Work task: Retype all of the entries exactly as they appear.

☆ ☆ ☆

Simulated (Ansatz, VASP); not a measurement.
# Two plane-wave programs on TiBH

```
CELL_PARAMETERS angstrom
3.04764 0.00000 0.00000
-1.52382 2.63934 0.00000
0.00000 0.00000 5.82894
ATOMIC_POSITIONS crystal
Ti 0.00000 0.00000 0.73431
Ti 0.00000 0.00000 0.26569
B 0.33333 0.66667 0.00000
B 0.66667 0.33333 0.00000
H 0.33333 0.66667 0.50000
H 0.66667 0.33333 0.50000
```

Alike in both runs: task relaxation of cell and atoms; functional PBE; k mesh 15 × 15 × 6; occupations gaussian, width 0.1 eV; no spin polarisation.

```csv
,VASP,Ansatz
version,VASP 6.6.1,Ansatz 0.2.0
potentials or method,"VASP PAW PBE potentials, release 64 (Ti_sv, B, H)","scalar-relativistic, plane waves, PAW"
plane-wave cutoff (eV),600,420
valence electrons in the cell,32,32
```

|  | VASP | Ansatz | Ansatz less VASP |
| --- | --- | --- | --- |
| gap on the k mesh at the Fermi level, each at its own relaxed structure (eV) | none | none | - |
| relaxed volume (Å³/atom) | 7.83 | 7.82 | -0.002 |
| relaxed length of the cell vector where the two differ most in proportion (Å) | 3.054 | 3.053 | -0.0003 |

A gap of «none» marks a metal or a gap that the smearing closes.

☆ ☆ ☆

Answer area:
Simulated (Ansatz, VASP); not a measurement.
# Two plane-wave programs on TiBH

```
CELL_PARAMETERS angstrom
3.04764 0.00000 0.00000
-1.52382 2.63934 0.00000
0.00000 0.00000 5.82894
ATOMIC_POSITIONS crystal
Ti 0.00000 0.00000 0.73431
Ti 0.00000 0.00000 0.26569
B 0.33333 0.66667 0.00000
B 0.66667 0.33333 0.00000
H 0.33333 0.66667 0.50000
H 0.66667 0.33333 0.50000
```

Alike in both runs: task relaxation of cell and atoms; functional PBE; k mesh 15 × 15 × 6; occupations gaussian, width 0.1 eV; no spin polarisation.

```csv
,VASP,Ansatz
version,VASP 6.6.1,Ansatz 0.2.0
potentials or method,"VASP PAW PBE potentials, release 64 (Ti_sv, B, H)","scalar-relativistic, plane waves, PAW"
plane-wave cutoff (eV),600,420
valence electrons in the cell,32,32
```

|  | VASP | Ansatz | Ansatz less VASP |
| --- | --- | --- | --- |
| gap on the k mesh at the Fermi level, each at its own relaxed structure (eV) | none | none | - |
| relaxed volume (Å³/atom) | 7.83 | 7.82 | -0.002 |
| relaxed length of the cell vector where the two differ most in proportion (Å) | 3.054 | 3.053 | -0.0003 |

A gap of «none» marks a metal or a gap that the smearing closes.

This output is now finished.